◆ Work task
Reproduce the entries so that every line matches the original exactly.

__________________________________________________

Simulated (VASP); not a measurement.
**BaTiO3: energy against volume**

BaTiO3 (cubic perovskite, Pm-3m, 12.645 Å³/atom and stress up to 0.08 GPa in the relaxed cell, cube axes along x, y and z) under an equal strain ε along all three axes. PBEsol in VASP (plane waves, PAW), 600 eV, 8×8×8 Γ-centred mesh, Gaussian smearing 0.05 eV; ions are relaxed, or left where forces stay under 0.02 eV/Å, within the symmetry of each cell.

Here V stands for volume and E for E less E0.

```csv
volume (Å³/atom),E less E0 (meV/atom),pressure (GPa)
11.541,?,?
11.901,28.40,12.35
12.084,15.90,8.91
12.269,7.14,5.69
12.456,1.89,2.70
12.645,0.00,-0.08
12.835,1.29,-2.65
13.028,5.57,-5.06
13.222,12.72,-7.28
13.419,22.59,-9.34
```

__________________________________________________

◆ Exercise result
Simulated (VASP); not a measurement.
**BaTiO3: energy against volume**

BaTiO3 (cubic perovskite, Pm-3m, 12.645 Å³/atom and stress up to 0.08 GPa in the relaxed cell, cube axes along x, y and z) under an equal strain ε along all three axes. PBEsol in VASP (plane waves, PAW), 600 eV, 8×8×8 Γ-centred mesh, Gaussian smearing 0.05 eV; ions are relaxed, or left where forces stay under 0.02 eV/Å, within the symmetry of each cell.

Here V stands for volume and E for E less E0.

```csv
volume (Å³/atom),E less E0 (meV/atom),pressure (GPa)
11.541,?,?
11.901,28.40,12.35
12.084,15.90,8.91
12.269,7.14,5.69
12.456,1.89,2.70
12.645,0.00,-0.08
12.835,1.29,-2.65
13.028,5.57,-5.06
13.222,12.72,-7.28
13.419,22.59,-9.34
```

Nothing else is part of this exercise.